◆ **Required action**: Entries follow. Give back exactly the lines starting at the one containing "Weakly bound directions" and ending at the one containing "Problem. Is the", and no other lines.

=== Begin Enclosure ===

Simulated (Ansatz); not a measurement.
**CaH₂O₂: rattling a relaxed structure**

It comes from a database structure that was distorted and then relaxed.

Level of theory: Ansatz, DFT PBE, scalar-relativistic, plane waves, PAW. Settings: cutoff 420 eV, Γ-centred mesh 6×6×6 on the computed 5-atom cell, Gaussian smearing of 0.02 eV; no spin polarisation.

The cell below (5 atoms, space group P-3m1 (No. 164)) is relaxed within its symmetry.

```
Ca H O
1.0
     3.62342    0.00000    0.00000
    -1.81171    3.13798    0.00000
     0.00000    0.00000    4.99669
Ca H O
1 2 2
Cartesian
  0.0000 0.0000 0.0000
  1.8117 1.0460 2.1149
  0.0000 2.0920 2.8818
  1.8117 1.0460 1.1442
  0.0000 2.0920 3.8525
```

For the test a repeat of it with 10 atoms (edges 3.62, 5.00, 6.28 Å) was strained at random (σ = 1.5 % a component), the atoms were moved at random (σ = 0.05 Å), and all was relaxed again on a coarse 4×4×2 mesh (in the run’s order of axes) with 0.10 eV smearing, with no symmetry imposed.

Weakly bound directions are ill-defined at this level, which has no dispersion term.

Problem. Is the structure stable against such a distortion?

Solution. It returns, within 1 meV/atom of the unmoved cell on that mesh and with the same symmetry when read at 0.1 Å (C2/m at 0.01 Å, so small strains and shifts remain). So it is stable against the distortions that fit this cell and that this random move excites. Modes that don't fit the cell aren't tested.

=== End Enclosure ===

◆ **Response box**:
Weakly bound directions are ill-defined at this level, which has no dispersion term.

Problem. Is the structure stable against such a distortion?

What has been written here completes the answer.